Required action: Only the lines below from the one containing "# Peak widths" to the one containing "CsGeI₃, trigonal, space" should be repeated, both included and unchanged.

--- Extracted information Enclosed Below ---

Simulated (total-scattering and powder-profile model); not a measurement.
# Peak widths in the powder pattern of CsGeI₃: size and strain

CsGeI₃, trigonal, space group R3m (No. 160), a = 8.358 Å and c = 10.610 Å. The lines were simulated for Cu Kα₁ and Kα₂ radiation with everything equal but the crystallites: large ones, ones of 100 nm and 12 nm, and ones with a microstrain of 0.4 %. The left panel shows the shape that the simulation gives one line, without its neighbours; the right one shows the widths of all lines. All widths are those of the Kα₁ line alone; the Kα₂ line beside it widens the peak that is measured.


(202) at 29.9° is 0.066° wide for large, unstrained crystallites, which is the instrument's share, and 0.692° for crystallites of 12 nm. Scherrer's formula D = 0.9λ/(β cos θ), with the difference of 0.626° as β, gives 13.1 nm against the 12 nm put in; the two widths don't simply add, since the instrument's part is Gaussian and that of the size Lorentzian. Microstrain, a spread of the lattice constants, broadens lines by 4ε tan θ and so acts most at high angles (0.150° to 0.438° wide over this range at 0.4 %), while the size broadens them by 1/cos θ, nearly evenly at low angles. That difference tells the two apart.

--- End of Enclosed Extracted information ---

Answer area:
# Peak widths in the powder pattern of CsGeI₃: size and strain

CsGeI₃, trigonal, space group R3m (No. 160), a = 8.358 Å and c = 10.610 Å. The lines were simulated for Cu Kα₁ and Kα₂ radiation with everything equal but the crystallites: large ones, ones of 100 nm and 12 nm, and ones with a microstrain of 0.4 %. The left panel shows the shape that the simulation gives one line, without its neighbours; the right one shows the widths of all lines. All widths are those of the Kα₁ line alone; the Kα₂ line beside it widens the peak that is measured.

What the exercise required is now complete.